Brief — Word for word, retype every record in the listing.

Information shown —

────────

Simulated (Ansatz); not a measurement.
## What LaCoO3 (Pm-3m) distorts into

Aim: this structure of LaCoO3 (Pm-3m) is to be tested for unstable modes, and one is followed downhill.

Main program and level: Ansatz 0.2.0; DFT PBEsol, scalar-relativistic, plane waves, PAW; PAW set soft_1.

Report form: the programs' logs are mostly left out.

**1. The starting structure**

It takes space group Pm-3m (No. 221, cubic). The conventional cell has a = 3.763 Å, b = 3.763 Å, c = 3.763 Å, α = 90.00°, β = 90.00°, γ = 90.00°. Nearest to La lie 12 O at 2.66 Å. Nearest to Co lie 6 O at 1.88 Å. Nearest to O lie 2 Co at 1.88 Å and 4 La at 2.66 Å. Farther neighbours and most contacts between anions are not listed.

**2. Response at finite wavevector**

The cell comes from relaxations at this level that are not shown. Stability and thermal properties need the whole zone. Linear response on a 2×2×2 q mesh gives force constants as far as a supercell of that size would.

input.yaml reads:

────────

Exercise result —
Simulated (Ansatz); not a measurement.
## What LaCoO3 (Pm-3m) distorts into

Aim: this structure of LaCoO3 (Pm-3m) is to be tested for unstable modes, and one is followed downhill.

Main program and level: Ansatz 0.2.0; DFT PBEsol, scalar-relativistic, plane waves, PAW; PAW set soft_1.

Report form: the programs' logs are mostly left out.

**1. The starting structure**

It takes space group Pm-3m (No. 221, cubic). The conventional cell has a = 3.763 Å, b = 3.763 Å, c = 3.763 Å, α = 90.00°, β = 90.00°, γ = 90.00°. Nearest to La lie 12 O at 2.66 Å. Nearest to Co lie 6 O at 1.88 Å. Nearest to O lie 2 Co at 1.88 Å and 4 La at 2.66 Å. Farther neighbours and most contacts between anions are not listed.

**2. Response at finite wavevector**

The cell comes from relaxations at this level that are not shown. Stability and thermal properties need the whole zone. Linear response on a 2×2×2 q mesh gives force constants as far as a supercell of that size would.

input.yaml reads:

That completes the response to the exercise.